================================
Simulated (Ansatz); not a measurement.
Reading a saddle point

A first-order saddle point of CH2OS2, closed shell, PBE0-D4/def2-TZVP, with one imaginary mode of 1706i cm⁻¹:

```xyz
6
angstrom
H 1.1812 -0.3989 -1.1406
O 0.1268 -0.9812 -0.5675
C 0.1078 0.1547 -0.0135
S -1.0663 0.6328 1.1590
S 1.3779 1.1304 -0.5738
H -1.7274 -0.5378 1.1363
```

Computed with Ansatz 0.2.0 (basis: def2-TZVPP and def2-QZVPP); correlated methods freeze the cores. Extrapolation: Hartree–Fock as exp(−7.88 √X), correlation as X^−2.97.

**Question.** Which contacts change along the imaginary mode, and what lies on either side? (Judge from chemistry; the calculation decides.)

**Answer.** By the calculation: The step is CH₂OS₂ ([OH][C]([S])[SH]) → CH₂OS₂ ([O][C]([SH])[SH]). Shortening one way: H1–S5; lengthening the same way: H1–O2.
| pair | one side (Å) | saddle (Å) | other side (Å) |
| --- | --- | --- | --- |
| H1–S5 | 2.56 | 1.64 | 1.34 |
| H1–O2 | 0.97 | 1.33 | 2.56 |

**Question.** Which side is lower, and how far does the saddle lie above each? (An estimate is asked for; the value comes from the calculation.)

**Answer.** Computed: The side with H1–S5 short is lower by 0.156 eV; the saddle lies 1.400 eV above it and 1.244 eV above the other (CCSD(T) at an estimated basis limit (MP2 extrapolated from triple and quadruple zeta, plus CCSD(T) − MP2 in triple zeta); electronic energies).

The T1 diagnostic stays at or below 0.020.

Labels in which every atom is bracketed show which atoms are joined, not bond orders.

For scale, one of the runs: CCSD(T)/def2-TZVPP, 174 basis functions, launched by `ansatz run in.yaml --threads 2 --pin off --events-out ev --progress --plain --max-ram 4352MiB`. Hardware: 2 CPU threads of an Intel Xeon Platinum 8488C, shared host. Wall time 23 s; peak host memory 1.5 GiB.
================================

Everything above from the line containing "same way: H1–O2." down to the line containing "Labels in which" should be copied exactly, both end lines included, and nothing else.

**Answer.** By the calculation: The step is CH₂OS₂ ([OH][C]([S])[SH]) → CH₂OS₂ ([O][C]([SH])[SH]). Shortening one way: H1–S5; lengthening the same way: H1–O2.
| pair | one side (Å) | saddle (Å) | other side (Å) |
| --- | --- | --- | --- |
| H1–S5 | 2.56 | 1.64 | 1.34 |
| H1–O2 | 0.97 | 1.33 | 2.56 |

**Question.** Which side is lower, and how far does the saddle lie above each? (An estimate is asked for; the value comes from the calculation.)

**Answer.** Computed: The side with H1–S5 short is lower by 0.156 eV; the saddle lies 1.400 eV above it and 1.244 eV above the other (CCSD(T) at an estimated basis limit (MP2 extrapolated from triple and quadruple zeta, plus CCSD(T) − MP2 in triple zeta); electronic energies).

The T1 diagnostic stays at or below 0.020.

Labels in which every atom is bracketed show which atoms are joined, not bond orders.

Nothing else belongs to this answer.